-------- Listed records --------

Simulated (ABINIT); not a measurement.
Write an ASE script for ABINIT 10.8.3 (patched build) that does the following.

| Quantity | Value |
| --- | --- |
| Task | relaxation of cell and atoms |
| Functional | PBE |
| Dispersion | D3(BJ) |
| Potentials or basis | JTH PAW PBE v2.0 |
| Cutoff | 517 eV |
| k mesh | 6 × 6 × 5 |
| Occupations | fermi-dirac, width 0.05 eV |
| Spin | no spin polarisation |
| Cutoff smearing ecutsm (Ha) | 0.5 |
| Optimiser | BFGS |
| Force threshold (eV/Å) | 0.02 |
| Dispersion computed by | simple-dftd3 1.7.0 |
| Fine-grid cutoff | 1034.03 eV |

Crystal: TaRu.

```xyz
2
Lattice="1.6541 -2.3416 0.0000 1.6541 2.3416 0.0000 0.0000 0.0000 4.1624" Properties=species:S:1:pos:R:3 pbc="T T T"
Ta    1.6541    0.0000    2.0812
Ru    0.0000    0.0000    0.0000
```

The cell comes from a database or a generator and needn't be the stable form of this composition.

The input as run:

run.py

--------

* Brief: Retype the listing from its first line onward, stopping after the line that contains "Cutoff | 517 eV |" has been retyped in full.

* Answer section:
Simulated (ABINIT); not a measurement.
Write an ASE script for ABINIT 10.8.3 (patched build) that does the following.

| Quantity | Value |
| --- | --- |
| Task | relaxation of cell and atoms |
| Functional | PBE |
| Dispersion | D3(BJ) |
| Potentials or basis | JTH PAW PBE v2.0 |
| Cutoff | 517 eV |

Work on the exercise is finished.